# # #

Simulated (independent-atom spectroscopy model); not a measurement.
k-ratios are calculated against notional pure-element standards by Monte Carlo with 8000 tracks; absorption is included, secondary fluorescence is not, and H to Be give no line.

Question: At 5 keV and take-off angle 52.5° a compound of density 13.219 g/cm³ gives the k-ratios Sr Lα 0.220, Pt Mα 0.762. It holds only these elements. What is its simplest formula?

# # #

# [Assignment]
Give every line of the material again, exactly as it reads.

# [Problem solution]
Simulated (independent-atom spectroscopy model); not a measurement.
k-ratios are calculated against notional pure-element standards by Monte Carlo with 8000 tracks; absorption is included, secondary fluorescence is not, and H to Be give no line.

Question: At 5 keV and take-off angle 52.5° a compound of density 13.219 g/cm³ gives the k-ratios Sr Lα 0.220, Pt Mα 0.762. It holds only these elements. What is its simplest formula?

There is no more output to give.